START SOURCE DATA

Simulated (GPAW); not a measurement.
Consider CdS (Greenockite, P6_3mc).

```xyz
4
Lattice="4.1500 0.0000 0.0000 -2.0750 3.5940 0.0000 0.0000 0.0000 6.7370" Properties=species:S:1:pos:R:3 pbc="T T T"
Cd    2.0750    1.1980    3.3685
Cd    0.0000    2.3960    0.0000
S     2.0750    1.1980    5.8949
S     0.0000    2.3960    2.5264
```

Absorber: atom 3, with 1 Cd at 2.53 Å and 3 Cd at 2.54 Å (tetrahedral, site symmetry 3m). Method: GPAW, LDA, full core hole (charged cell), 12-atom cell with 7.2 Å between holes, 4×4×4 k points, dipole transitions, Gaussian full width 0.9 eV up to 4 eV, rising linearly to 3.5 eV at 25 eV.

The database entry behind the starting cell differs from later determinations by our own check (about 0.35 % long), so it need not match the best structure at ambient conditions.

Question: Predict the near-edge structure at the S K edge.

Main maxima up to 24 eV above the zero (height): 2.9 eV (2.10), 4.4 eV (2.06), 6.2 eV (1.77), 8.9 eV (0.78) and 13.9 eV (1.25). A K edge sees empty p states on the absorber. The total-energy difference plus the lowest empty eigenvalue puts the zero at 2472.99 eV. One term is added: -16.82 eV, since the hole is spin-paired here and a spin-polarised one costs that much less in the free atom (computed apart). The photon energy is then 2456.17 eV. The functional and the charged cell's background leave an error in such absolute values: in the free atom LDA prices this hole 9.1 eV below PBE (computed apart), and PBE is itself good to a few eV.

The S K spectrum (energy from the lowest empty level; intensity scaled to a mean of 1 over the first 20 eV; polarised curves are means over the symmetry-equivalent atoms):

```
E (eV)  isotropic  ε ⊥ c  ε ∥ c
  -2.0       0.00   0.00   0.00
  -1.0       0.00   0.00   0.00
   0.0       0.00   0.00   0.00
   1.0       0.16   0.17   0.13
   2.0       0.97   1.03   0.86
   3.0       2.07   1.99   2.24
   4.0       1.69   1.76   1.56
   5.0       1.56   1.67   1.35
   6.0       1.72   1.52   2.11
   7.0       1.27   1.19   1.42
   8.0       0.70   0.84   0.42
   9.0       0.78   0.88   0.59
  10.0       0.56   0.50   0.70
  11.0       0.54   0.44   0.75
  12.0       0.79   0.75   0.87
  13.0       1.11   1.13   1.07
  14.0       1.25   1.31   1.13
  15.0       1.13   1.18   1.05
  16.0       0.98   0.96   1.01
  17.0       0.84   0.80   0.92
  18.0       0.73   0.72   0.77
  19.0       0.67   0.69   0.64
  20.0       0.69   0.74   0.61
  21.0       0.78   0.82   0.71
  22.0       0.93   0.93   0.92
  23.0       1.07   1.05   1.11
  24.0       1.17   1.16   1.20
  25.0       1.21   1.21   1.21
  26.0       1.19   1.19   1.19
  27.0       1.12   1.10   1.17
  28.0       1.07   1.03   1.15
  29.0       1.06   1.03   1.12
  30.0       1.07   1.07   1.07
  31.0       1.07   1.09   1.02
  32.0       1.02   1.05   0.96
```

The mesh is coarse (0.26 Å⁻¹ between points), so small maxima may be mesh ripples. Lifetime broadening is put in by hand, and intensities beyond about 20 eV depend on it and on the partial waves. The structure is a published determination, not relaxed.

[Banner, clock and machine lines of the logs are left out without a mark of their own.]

END SOURCE DATA

** REQUIRED ACTION **
Would you please reproduce the records above exactly, only from their first line through the line holding "Question: Predict the", with both ends included?

** RESULT **
Simulated (GPAW); not a measurement.
Consider CdS (Greenockite, P6_3mc).

```xyz
4
Lattice="4.1500 0.0000 0.0000 -2.0750 3.5940 0.0000 0.0000 0.0000 6.7370" Properties=species:S:1:pos:R:3 pbc="T T T"
Cd    2.0750    1.1980    3.3685
Cd    0.0000    2.3960    0.0000
S     2.0750    1.1980    5.8949
S     0.0000    2.3960    2.5264
```

Absorber: atom 3, with 1 Cd at 2.53 Å and 3 Cd at 2.54 Å (tetrahedral, site symmetry 3m). Method: GPAW, LDA, full core hole (charged cell), 12-atom cell with 7.2 Å between holes, 4×4×4 k points, dipole transitions, Gaussian full width 0.9 eV up to 4 eV, rising linearly to 3.5 eV at 25 eV.

The database entry behind the starting cell differs from later determinations by our own check (about 0.35 % long), so it need not match the best structure at ambient conditions.

Question: Predict the near-edge structure at the S K edge.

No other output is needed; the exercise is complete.